Content starts

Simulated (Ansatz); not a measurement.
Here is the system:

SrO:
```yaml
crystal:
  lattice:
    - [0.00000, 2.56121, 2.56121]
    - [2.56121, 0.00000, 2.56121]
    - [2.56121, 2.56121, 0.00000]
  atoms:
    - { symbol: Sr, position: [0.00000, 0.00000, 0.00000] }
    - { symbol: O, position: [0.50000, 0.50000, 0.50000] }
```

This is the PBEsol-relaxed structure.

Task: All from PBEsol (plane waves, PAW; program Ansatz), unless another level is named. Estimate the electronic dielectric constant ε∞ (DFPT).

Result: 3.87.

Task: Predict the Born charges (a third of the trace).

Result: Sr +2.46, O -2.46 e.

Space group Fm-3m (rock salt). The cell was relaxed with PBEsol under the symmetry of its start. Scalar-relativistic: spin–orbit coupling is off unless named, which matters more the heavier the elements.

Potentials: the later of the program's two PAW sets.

Content ends

- [WORK INSTRUCTION]:
Reproduce the listing word for word from its first line up to and including the line with "Space group Fm-3m". Give no other lines.

- [ANSWER AREA]:
Simulated (Ansatz); not a measurement.
Here is the system:

SrO:
```yaml
crystal:
  lattice:
    - [0.00000, 2.56121, 2.56121]
    - [2.56121, 0.00000, 2.56121]
    - [2.56121, 2.56121, 0.00000]
  atoms:
    - { symbol: Sr, position: [0.00000, 0.00000, 0.00000] }
    - { symbol: O, position: [0.50000, 0.50000, 0.50000] }
```

This is the PBEsol-relaxed structure.

Task: All from PBEsol (plane waves, PAW; program Ansatz), unless another level is named. Estimate the electronic dielectric constant ε∞ (DFPT).

Result: 3.87.

Task: Predict the Born charges (a third of the trace).

Result: Sr +2.46, O -2.46 e.

Space group Fm-3m (rock salt). The cell was relaxed with PBEsol under the symmetry of its start. Scalar-relativistic: spin–orbit coupling is off unless named, which matters more the heavier the elements.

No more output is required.